**Extracted records:**
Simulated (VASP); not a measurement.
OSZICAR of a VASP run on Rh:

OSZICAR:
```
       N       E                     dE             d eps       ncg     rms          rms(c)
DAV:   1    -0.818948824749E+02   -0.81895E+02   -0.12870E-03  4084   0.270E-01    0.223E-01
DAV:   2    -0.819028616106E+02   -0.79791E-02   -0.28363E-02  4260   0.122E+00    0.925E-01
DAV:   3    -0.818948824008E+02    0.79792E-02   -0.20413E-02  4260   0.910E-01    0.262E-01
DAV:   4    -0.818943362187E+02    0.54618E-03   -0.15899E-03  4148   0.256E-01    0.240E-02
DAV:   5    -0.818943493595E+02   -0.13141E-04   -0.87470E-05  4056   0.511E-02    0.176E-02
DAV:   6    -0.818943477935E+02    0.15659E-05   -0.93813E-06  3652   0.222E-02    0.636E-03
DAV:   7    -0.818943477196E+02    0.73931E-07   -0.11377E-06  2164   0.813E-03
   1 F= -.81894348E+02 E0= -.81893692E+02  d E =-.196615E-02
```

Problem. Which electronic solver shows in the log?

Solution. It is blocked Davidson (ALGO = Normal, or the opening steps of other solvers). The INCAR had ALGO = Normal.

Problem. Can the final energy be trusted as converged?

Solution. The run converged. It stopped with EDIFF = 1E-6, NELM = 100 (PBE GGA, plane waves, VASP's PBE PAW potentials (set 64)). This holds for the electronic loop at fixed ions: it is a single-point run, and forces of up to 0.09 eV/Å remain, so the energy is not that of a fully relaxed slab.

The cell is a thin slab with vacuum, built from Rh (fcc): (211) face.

**Action item:** Copy out word for word each line of the listing, from the very first line down to the line containing "Solution. The run", and stop after that line.

**Exercise solution:**
Simulated (VASP); not a measurement.
OSZICAR of a VASP run on Rh:

OSZICAR:
```
       N       E                     dE             d eps       ncg     rms          rms(c)
DAV:   1    -0.818948824749E+02   -0.81895E+02   -0.12870E-03  4084   0.270E-01    0.223E-01
DAV:   2    -0.819028616106E+02   -0.79791E-02   -0.28363E-02  4260   0.122E+00    0.925E-01
DAV:   3    -0.818948824008E+02    0.79792E-02   -0.20413E-02  4260   0.910E-01    0.262E-01
DAV:   4    -0.818943362187E+02    0.54618E-03   -0.15899E-03  4148   0.256E-01    0.240E-02
DAV:   5    -0.818943493595E+02   -0.13141E-04   -0.87470E-05  4056   0.511E-02    0.176E-02
DAV:   6    -0.818943477935E+02    0.15659E-05   -0.93813E-06  3652   0.222E-02    0.636E-03
DAV:   7    -0.818943477196E+02    0.73931E-07   -0.11377E-06  2164   0.813E-03
   1 F= -.81894348E+02 E0= -.81893692E+02  d E =-.196615E-02
```

Problem. Which electronic solver shows in the log?

Solution. It is blocked Davidson (ALGO = Normal, or the opening steps of other solvers). The INCAR had ALGO = Normal.

Problem. Can the final energy be trusted as converged?

Solution. The run converged. It stopped with EDIFF = 1E-6, NELM = 100 (PBE GGA, plane waves, VASP's PBE PAW potentials (set 64)). This holds for the electronic loop at fixed ions: it is a single-point run, and forces of up to 0.09 eV/Å remain, so the energy is not that of a fully relaxed slab.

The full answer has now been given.